* [Data to examine]:
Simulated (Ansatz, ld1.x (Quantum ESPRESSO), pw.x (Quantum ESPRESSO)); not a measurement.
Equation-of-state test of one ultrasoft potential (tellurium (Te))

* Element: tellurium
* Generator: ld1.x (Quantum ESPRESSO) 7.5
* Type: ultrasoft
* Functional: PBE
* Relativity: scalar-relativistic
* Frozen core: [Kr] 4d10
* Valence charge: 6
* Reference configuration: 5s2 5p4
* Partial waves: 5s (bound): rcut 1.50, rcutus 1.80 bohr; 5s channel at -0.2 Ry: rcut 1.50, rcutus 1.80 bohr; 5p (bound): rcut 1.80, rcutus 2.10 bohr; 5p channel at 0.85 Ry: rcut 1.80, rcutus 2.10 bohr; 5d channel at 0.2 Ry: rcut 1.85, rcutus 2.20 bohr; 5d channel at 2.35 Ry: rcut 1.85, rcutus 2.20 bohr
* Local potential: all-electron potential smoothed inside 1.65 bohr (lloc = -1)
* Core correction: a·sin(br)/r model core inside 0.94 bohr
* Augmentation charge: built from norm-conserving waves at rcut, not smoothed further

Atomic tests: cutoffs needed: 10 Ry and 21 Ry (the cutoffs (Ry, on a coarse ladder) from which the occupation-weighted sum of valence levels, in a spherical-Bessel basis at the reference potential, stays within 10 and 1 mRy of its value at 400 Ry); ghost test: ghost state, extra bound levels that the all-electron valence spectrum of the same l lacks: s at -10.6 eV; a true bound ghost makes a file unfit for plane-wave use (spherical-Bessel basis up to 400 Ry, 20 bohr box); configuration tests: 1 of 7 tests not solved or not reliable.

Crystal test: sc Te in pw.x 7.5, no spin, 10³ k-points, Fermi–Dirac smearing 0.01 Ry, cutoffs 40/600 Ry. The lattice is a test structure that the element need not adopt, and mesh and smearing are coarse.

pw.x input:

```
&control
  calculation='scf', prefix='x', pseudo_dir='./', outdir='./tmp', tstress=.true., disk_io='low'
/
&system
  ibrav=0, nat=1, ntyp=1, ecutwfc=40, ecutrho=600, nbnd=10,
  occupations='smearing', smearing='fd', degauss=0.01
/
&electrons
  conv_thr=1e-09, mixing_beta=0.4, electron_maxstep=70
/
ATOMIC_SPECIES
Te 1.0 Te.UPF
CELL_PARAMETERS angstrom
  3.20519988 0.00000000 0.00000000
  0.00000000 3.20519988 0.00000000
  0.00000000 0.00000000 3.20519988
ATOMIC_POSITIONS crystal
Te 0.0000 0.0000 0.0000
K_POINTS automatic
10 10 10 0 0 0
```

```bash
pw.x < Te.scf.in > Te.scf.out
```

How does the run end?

* [Exercise]:
Your output should consist solely of the lines from the beginning of the entries through the line containing "configuration: 5s2 5p4", reproduced exactly.

* [Answer box]:
Simulated (Ansatz, ld1.x (Quantum ESPRESSO), pw.x (Quantum ESPRESSO)); not a measurement.
Equation-of-state test of one ultrasoft potential (tellurium (Te))

* Element: tellurium
* Generator: ld1.x (Quantum ESPRESSO) 7.5
* Type: ultrasoft
* Functional: PBE
* Relativity: scalar-relativistic
* Frozen core: [Kr] 4d10
* Valence charge: 6
* Reference configuration: 5s2 5p4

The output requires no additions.